********************
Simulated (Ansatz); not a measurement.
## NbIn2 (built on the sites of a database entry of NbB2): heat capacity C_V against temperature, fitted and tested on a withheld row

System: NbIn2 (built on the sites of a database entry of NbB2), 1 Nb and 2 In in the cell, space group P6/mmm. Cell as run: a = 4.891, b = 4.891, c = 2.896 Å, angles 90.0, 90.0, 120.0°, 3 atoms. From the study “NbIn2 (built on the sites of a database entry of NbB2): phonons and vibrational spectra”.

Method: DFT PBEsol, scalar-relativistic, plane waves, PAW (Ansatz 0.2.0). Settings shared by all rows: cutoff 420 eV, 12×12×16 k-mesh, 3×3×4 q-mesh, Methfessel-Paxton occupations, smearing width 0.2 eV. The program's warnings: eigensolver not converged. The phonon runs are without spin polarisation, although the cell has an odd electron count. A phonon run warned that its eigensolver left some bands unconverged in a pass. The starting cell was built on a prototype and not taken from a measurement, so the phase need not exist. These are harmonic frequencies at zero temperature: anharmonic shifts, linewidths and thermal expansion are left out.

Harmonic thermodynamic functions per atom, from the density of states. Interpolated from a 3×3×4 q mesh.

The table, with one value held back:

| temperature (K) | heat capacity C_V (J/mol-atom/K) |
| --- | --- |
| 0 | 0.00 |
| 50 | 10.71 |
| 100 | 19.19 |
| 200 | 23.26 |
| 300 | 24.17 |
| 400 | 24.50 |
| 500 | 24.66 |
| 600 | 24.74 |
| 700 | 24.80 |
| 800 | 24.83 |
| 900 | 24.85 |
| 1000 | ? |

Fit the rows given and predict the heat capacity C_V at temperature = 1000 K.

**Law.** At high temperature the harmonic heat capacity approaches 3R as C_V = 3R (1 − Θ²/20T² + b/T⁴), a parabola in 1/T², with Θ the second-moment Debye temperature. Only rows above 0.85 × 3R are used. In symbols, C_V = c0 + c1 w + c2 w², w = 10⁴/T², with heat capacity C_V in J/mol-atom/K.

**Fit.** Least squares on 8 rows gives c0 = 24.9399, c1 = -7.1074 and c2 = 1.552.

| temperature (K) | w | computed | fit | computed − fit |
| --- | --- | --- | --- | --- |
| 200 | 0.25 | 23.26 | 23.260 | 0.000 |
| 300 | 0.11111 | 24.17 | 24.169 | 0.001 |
********************

Print the first line of the records above and each line after it, exactly, through the line with "Harmonic thermodynamic functions".

◆ Response box ◆
Simulated (Ansatz); not a measurement.
## NbIn2 (built on the sites of a database entry of NbB2): heat capacity C_V against temperature, fitted and tested on a withheld row

System: NbIn2 (built on the sites of a database entry of NbB2), 1 Nb and 2 In in the cell, space group P6/mmm. Cell as run: a = 4.891, b = 4.891, c = 2.896 Å, angles 90.0, 90.0, 120.0°, 3 atoms. From the study “NbIn2 (built on the sites of a database entry of NbB2): phonons and vibrational spectra”.

Method: DFT PBEsol, scalar-relativistic, plane waves, PAW (Ansatz 0.2.0). Settings shared by all rows: cutoff 420 eV, 12×12×16 k-mesh, 3×3×4 q-mesh, Methfessel-Paxton occupations, smearing width 0.2 eV. The program's warnings: eigensolver not converged. The phonon runs are without spin polarisation, although the cell has an odd electron count. A phonon run warned that its eigensolver left some bands unconverged in a pass. The starting cell was built on a prototype and not taken from a measurement, so the phase need not exist. These are harmonic frequencies at zero temperature: anharmonic shifts, linewidths and thermal expansion are left out.

Harmonic thermodynamic functions per atom, from the density of states. Interpolated from a 3×3×4 q mesh.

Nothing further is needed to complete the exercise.